● **Listed records**
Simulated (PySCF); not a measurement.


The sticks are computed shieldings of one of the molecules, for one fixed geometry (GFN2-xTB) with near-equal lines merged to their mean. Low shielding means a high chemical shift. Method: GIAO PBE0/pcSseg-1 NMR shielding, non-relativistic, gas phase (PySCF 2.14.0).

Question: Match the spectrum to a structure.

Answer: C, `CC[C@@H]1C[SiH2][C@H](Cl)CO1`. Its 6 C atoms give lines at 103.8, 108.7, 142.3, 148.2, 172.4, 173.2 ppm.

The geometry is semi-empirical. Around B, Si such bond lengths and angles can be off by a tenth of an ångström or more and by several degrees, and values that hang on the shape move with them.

● **Work order**
Only the lines from the start of the listing through the line with "Question: Match the spectrum to a structure." should be repeated, each exactly as it stands.

● **Problem solution**
Simulated (PySCF); not a measurement.


The sticks are computed shieldings of one of the molecules, for one fixed geometry (GFN2-xTB) with near-equal lines merged to their mean. Low shielding means a high chemical shift. Method: GIAO PBE0/pcSseg-1 NMR shielding, non-relativistic, gas phase (PySCF 2.14.0).

Question: Match the spectrum to a structure.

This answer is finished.